** Data provided **
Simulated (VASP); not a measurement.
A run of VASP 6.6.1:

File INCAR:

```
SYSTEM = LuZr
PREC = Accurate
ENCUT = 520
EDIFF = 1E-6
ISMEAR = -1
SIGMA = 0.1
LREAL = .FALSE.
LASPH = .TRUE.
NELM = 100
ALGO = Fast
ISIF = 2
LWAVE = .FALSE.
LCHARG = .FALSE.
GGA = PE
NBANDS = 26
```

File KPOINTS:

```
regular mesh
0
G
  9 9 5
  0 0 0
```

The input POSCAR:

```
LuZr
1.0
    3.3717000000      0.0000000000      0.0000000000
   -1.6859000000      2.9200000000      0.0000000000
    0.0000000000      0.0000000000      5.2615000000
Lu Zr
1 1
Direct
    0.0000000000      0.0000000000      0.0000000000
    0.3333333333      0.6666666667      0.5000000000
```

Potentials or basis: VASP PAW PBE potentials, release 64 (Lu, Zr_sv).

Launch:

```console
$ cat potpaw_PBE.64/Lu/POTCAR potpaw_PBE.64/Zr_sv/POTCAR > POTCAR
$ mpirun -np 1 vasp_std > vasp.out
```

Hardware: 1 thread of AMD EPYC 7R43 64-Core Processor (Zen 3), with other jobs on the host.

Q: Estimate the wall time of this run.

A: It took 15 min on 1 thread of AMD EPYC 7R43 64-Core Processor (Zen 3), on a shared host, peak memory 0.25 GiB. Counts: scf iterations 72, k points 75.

** Requirement **
Begin at the top of the listing above and set down each line exactly. Stop after the line that contains "Q: Estimate the wall time of this run.".

** Expected answer **
Simulated (VASP); not a measurement.
A run of VASP 6.6.1:

File INCAR:

```
SYSTEM = LuZr
PREC = Accurate
ENCUT = 520
EDIFF = 1E-6
ISMEAR = -1
SIGMA = 0.1
LREAL = .FALSE.
LASPH = .TRUE.
NELM = 100
ALGO = Fast
ISIF = 2
LWAVE = .FALSE.
LCHARG = .FALSE.
GGA = PE
NBANDS = 26
```

File KPOINTS:

```
regular mesh
0
G
  9 9 5
  0 0 0
```

The input POSCAR:

```
LuZr
1.0
    3.3717000000      0.0000000000      0.0000000000
   -1.6859000000      2.9200000000      0.0000000000
    0.0000000000      0.0000000000      5.2615000000
Lu Zr
1 1
Direct
    0.0000000000      0.0000000000      0.0000000000
    0.3333333333      0.6666666667      0.5000000000
```

Potentials or basis: VASP PAW PBE potentials, release 64 (Lu, Zr_sv).

Launch:

```console
$ cat potpaw_PBE.64/Lu/POTCAR potpaw_PBE.64/Zr_sv/POTCAR > POTCAR
$ mpirun -np 1 vasp_std > vasp.out
```

Hardware: 1 thread of AMD EPYC 7R43 64-Core Processor (Zen 3), with other jobs on the host.

Q: Estimate the wall time of this run.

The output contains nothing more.